Action item
Print all the records exactly as they stand.

Records supplied
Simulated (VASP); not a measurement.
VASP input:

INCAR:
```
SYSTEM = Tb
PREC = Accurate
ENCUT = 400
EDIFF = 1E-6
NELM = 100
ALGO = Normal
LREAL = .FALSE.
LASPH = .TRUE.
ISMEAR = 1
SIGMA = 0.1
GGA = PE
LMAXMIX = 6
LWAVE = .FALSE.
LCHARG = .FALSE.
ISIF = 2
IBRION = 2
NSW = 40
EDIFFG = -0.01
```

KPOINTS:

Exercise result
Simulated (VASP); not a measurement.
VASP input:

INCAR:
```
SYSTEM = Tb
PREC = Accurate
ENCUT = 400
EDIFF = 1E-6
NELM = 100
ALGO = Normal
LREAL = .FALSE.
LASPH = .TRUE.
ISMEAR = 1
SIGMA = 0.1
GGA = PE
LMAXMIX = 6
LWAVE = .FALSE.
LCHARG = .FALSE.
ISIF = 2
IBRION = 2
NSW = 40
EDIFFG = -0.01
```

KPOINTS:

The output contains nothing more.